Work task:
Set down the data again in full, keeping every line exactly as it is.

__________________________________________________
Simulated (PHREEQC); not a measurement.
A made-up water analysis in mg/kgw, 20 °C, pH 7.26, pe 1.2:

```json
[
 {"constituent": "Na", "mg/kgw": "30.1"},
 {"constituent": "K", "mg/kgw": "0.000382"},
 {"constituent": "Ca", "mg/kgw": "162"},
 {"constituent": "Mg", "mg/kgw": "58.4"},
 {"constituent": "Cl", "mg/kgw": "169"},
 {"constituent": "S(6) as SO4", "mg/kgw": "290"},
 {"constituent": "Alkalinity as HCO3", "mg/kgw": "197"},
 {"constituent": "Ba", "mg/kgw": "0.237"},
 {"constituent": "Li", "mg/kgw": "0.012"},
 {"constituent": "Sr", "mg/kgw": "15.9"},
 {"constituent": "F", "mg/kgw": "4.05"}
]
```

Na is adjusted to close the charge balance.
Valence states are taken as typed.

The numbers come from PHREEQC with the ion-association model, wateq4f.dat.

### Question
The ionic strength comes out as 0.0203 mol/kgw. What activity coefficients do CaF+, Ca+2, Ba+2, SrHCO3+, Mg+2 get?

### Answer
__________________________________________________

Answer box:
Simulated (PHREEQC); not a measurement.
A made-up water analysis in mg/kgw, 20 °C, pH 7.26, pe 1.2:

```json
[
 {"constituent": "Na", "mg/kgw": "30.1"},
 {"constituent": "K", "mg/kgw": "0.000382"},
 {"constituent": "Ca", "mg/kgw": "162"},
 {"constituent": "Mg", "mg/kgw": "58.4"},
 {"constituent": "Cl", "mg/kgw": "169"},
 {"constituent": "S(6) as SO4", "mg/kgw": "290"},
 {"constituent": "Alkalinity as HCO3", "mg/kgw": "197"},
 {"constituent": "Ba", "mg/kgw": "0.237"},
 {"constituent": "Li", "mg/kgw": "0.012"},
 {"constituent": "Sr", "mg/kgw": "15.9"},
 {"constituent": "F", "mg/kgw": "4.05"}
]
```

Na is adjusted to close the charge balance.
Valence states are taken as typed.

The numbers come from PHREEQC with the ion-association model, wateq4f.dat.

### Question
The ionic strength comes out as 0.0203 mol/kgw. What activity coefficients do CaF+, Ca+2, Ba+2, SrHCO3+, Mg+2 get?

### Answer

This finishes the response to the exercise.